| Work order |
Each entry should be written out once more, exactly as given below.

START Extracted material
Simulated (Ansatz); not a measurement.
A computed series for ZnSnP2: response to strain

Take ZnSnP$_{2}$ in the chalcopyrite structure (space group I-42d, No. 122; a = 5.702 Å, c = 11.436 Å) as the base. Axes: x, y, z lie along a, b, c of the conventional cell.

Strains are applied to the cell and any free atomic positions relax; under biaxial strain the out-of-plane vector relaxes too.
END Extracted material

| Expected answer |
Simulated (Ansatz); not a measurement.
A computed series for ZnSnP2: response to strain

Take ZnSnP$_{2}$ in the chalcopyrite structure (space group I-42d, No. 122; a = 5.702 Å, c = 11.436 Å) as the base. Axes: x, y, z lie along a, b, c of the conventional cell.

Strains are applied to the cell and any free atomic positions relax; under biaxial strain the out-of-plane vector relaxes too.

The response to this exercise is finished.